# Extracted entries
[Start of Attachment]
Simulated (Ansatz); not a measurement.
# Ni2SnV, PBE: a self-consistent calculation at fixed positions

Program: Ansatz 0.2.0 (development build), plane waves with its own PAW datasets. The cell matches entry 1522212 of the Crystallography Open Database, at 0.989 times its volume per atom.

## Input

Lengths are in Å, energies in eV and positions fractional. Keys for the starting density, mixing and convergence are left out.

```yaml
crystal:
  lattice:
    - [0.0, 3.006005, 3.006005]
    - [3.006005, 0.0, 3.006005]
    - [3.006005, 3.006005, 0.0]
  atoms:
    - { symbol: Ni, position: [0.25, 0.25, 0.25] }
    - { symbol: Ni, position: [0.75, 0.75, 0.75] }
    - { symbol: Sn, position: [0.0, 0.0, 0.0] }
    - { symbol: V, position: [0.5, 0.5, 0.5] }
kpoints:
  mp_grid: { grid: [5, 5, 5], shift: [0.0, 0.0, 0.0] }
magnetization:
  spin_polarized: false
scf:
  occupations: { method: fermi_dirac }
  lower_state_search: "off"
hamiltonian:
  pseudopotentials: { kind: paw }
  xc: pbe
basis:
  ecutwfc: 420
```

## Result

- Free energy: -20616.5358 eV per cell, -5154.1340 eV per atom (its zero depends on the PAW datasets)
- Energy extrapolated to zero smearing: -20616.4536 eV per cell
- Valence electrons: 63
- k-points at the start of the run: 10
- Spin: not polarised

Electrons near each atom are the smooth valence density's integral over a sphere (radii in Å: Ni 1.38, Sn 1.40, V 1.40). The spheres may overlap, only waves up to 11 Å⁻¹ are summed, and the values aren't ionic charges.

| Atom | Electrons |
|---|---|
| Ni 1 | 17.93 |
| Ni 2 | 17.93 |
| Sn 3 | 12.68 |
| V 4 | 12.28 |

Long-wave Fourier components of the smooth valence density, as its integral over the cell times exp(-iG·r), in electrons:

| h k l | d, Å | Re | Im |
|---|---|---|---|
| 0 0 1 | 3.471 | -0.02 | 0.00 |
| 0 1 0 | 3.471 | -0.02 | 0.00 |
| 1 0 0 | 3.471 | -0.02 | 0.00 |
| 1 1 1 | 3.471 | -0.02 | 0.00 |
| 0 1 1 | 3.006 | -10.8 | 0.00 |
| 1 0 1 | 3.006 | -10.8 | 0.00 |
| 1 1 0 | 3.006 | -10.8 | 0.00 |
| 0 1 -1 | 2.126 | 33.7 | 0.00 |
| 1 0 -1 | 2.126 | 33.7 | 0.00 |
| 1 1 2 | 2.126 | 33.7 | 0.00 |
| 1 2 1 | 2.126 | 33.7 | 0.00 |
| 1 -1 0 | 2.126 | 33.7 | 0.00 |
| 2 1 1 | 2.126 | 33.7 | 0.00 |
[End of Attachment]

# Action item
The required output is the stretch of entries above from the line containing "- Energy extrapolated" through the line containing "- Spin: not polarised", reproduced exactly.

# Exercise output
- Energy extrapolated to zero smearing: -20616.4536 eV per cell
- Valence electrons: 63
- k-points at the start of the run: 10
- Spin: not polarised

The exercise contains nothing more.